Output all of the material exactly; leave out no line.

↓

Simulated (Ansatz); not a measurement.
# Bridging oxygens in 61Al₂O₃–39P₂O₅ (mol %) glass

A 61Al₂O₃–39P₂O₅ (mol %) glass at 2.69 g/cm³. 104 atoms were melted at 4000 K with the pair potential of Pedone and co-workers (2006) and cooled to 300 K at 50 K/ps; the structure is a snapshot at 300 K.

↑

§ **EXERCISE ANSWER**
Simulated (Ansatz); not a measurement.
# Bridging oxygens in 61Al₂O₃–39P₂O₅ (mol %) glass

A 61Al₂O₃–39P₂O₅ (mol %) glass at 2.69 g/cm³. 104 atoms were melted at 4000 K with the pair potential of Pedone and co-workers (2006) and cooled to 300 K at 50 K/ps; the structure is a snapshot at 300 K.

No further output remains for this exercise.